Entries shown section start
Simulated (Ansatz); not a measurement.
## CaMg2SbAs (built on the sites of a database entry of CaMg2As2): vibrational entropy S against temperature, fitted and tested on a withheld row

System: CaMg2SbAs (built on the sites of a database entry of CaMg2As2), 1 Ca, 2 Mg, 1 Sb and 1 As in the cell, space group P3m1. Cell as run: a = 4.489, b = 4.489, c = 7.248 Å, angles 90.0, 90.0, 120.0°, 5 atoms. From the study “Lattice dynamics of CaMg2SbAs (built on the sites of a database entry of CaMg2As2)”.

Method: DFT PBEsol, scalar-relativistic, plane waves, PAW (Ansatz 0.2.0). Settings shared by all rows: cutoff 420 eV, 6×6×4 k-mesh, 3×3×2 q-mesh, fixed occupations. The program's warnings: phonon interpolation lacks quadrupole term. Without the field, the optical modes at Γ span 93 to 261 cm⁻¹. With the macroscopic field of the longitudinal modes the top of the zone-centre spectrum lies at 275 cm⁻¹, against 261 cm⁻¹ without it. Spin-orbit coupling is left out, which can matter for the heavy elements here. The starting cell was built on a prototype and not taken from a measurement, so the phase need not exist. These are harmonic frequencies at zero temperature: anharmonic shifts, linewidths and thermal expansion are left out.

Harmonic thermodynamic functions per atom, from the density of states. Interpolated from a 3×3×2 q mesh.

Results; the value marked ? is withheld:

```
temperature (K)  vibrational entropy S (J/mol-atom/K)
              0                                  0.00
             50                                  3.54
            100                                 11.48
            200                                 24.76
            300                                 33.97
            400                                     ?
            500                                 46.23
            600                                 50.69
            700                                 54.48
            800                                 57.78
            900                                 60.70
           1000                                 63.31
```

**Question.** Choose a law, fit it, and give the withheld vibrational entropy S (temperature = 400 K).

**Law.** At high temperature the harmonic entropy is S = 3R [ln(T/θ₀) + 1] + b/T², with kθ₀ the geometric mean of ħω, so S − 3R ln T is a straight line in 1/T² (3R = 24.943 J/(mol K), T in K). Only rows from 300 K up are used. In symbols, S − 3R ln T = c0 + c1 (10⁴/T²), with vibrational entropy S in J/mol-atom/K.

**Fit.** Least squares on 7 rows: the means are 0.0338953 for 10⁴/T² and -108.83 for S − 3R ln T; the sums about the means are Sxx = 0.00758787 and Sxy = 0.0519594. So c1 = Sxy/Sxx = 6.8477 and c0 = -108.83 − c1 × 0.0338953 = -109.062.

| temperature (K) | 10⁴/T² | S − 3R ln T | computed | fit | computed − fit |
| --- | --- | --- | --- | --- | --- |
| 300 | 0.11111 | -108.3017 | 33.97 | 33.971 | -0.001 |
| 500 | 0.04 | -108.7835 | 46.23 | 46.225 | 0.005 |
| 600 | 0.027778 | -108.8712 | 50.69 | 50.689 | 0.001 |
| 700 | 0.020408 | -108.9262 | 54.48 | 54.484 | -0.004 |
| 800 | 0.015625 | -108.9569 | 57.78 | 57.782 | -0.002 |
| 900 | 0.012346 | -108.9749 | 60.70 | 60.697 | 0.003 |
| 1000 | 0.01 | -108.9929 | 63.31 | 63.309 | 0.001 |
Entries shown section end

Write out again, exactly, the lines from the start of the entries up to and including the one with "(temperature = 400 K).". Nothing else belongs in the reply.

Simulated (Ansatz); not a measurement.
## CaMg2SbAs (built on the sites of a database entry of CaMg2As2): vibrational entropy S against temperature, fitted and tested on a withheld row

System: CaMg2SbAs (built on the sites of a database entry of CaMg2As2), 1 Ca, 2 Mg, 1 Sb and 1 As in the cell, space group P3m1. Cell as run: a = 4.489, b = 4.489, c = 7.248 Å, angles 90.0, 90.0, 120.0°, 5 atoms. From the study “Lattice dynamics of CaMg2SbAs (built on the sites of a database entry of CaMg2As2)”.

Method: DFT PBEsol, scalar-relativistic, plane waves, PAW (Ansatz 0.2.0). Settings shared by all rows: cutoff 420 eV, 6×6×4 k-mesh, 3×3×2 q-mesh, fixed occupations. The program's warnings: phonon interpolation lacks quadrupole term. Without the field, the optical modes at Γ span 93 to 261 cm⁻¹. With the macroscopic field of the longitudinal modes the top of the zone-centre spectrum lies at 275 cm⁻¹, against 261 cm⁻¹ without it. Spin-orbit coupling is left out, which can matter for the heavy elements here. The starting cell was built on a prototype and not taken from a measurement, so the phase need not exist. These are harmonic frequencies at zero temperature: anharmonic shifts, linewidths and thermal expansion are left out.

Harmonic thermodynamic functions per atom, from the density of states. Interpolated from a 3×3×2 q mesh.

Results; the value marked ? is withheld:

```
temperature (K)  vibrational entropy S (J/mol-atom/K)
              0                                  0.00
             50                                  3.54
            100                                 11.48
            200                                 24.76
            300                                 33.97
            400                                     ?
            500                                 46.23
            600                                 50.69
            700                                 54.48
            800                                 57.78
            900                                 60.70
           1000                                 63.31
```

**Question.** Choose a law, fit it, and give the withheld vibrational entropy S (temperature = 400 K).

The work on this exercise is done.